*** Excerpted records Section Begins ***
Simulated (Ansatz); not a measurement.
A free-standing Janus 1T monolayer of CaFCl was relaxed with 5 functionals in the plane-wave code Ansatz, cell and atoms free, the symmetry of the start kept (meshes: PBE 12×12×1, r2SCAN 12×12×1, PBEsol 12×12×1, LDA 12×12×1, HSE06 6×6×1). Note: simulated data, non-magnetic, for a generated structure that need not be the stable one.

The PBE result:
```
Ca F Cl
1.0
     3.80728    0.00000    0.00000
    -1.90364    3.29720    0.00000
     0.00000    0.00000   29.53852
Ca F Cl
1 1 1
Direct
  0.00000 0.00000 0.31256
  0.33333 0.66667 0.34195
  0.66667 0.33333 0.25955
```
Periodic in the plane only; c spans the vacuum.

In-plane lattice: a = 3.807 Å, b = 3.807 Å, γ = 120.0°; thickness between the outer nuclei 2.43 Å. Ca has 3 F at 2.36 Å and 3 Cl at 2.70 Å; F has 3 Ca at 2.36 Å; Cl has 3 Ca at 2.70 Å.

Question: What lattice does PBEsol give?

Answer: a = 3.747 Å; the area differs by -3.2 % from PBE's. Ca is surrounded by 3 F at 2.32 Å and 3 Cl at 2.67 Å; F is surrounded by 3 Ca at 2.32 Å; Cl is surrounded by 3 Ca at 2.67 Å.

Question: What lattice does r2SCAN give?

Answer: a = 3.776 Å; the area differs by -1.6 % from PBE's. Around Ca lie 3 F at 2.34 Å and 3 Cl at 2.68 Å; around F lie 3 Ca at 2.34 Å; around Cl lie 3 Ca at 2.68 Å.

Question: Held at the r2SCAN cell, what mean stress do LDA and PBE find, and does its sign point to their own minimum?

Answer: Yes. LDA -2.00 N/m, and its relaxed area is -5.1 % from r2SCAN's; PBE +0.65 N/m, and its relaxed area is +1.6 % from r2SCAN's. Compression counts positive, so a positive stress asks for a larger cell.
*** Excerpted records Section Ends ***

Using the entries above, repeat only the lines from the one containing "Question: What lattice does r2SCAN give?" through the one containing "Question: Held at", end lines included.

Answer space =
Question: What lattice does r2SCAN give?

Answer: a = 3.776 Å; the area differs by -1.6 % from PBE's. Around Ca lie 3 F at 2.34 Å and 3 Cl at 2.68 Å; around F lie 3 Ca at 2.34 Å; around Cl lie 3 Ca at 2.68 Å.

Question: Held at the r2SCAN cell, what mean stress do LDA and PBE find, and does its sign point to their own minimum?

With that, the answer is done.